__Assigned task__
With the records below as your source, retype each line exactly from the top down to the line that contains "Sr₂Bi₂O₅ in the", and include that line.

__Recorded data__
-=-=-
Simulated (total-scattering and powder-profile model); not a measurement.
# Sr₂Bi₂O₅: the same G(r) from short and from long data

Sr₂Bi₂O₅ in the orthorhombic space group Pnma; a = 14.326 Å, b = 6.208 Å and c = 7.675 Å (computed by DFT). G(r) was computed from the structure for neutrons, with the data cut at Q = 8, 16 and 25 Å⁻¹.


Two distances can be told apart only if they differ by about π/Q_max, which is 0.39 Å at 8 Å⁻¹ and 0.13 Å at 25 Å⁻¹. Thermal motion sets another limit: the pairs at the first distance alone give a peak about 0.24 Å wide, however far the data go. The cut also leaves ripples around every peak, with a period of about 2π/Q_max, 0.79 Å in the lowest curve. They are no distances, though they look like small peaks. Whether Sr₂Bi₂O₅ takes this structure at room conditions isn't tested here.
-=-=-

__Your solution__
Simulated (total-scattering and powder-profile model); not a measurement.
# Sr₂Bi₂O₅: the same G(r) from short and from long data

Sr₂Bi₂O₅ in the orthorhombic space group Pnma; a = 14.326 Å, b = 6.208 Å and c = 7.675 Å (computed by DFT). G(r) was computed from the structure for neutrons, with the data cut at Q = 8, 16 and 25 Å⁻¹.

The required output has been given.